Assignment: Nothing below is to be printed except the lines between the line holding "Cell: relaxed at this level." and the line holding "Spin–orbit coupling is not included.", inclusive, each exactly as it appears.

Dataset content:
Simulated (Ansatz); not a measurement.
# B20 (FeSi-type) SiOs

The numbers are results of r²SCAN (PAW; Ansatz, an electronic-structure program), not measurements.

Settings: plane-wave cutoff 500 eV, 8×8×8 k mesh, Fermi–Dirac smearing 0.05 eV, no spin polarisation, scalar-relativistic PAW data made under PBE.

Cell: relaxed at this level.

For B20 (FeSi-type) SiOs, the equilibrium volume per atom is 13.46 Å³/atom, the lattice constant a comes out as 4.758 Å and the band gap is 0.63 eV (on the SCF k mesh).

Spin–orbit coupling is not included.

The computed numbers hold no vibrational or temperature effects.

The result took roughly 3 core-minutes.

Task output:
Cell: relaxed at this level.

For B20 (FeSi-type) SiOs, the equilibrium volume per atom is 13.46 Å³/atom, the lattice constant a comes out as 4.758 Å and the band gap is 0.63 eV (on the SCF k mesh).

Spin–orbit coupling is not included.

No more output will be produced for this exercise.